Action item ▸ The answer must match the listing exactly, with every line written out again.

####

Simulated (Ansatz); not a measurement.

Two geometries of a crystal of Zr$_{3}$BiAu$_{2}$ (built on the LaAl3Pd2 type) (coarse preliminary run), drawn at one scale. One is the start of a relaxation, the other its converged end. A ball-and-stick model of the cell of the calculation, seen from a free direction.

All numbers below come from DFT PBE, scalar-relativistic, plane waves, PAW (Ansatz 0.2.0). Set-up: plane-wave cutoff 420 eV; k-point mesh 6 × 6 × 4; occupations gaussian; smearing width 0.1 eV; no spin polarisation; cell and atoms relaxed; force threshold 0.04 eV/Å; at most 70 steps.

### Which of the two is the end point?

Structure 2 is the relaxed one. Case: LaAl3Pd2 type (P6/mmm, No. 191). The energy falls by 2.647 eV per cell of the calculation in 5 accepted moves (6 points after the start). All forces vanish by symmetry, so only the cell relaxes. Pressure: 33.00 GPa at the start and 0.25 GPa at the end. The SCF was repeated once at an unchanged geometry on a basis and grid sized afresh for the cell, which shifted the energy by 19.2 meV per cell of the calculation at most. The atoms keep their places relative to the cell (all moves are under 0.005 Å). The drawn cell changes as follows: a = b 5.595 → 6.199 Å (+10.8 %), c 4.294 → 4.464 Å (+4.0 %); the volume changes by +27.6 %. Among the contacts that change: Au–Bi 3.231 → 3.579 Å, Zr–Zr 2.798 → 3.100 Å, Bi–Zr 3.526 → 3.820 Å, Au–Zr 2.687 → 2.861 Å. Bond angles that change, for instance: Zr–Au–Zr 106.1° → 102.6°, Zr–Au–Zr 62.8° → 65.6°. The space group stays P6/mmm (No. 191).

####

Your response ▸
Simulated (Ansatz); not a measurement.

Two geometries of a crystal of Zr$_{3}$BiAu$_{2}$ (built on the LaAl3Pd2 type) (coarse preliminary run), drawn at one scale. One is the start of a relaxation, the other its converged end. A ball-and-stick model of the cell of the calculation, seen from a free direction.

All numbers below come from DFT PBE, scalar-relativistic, plane waves, PAW (Ansatz 0.2.0). Set-up: plane-wave cutoff 420 eV; k-point mesh 6 × 6 × 4; occupations gaussian; smearing width 0.1 eV; no spin polarisation; cell and atoms relaxed; force threshold 0.04 eV/Å; at most 70 steps.

### Which of the two is the end point?

Structure 2 is the relaxed one. Case: LaAl3Pd2 type (P6/mmm, No. 191). The energy falls by 2.647 eV per cell of the calculation in 5 accepted moves (6 points after the start). All forces vanish by symmetry, so only the cell relaxes. Pressure: 33.00 GPa at the start and 0.25 GPa at the end. The SCF was repeated once at an unchanged geometry on a basis and grid sized afresh for the cell, which shifted the energy by 19.2 meV per cell of the calculation at most. The atoms keep their places relative to the cell (all moves are under 0.005 Å). The drawn cell changes as follows: a = b 5.595 → 6.199 Å (+10.8 %), c 4.294 → 4.464 Å (+4.0 %); the volume changes by +27.6 %. Among the contacts that change: Au–Bi 3.231 → 3.579 Å, Zr–Zr 2.798 → 3.100 Å, Bi–Zr 3.526 → 3.820 Å, Au–Zr 2.687 → 2.861 Å. Bond angles that change, for instance: Zr–Au–Zr 106.1° → 102.6°, Zr–Au–Zr 62.8° → 65.6°. The space group stays P6/mmm (No. 191).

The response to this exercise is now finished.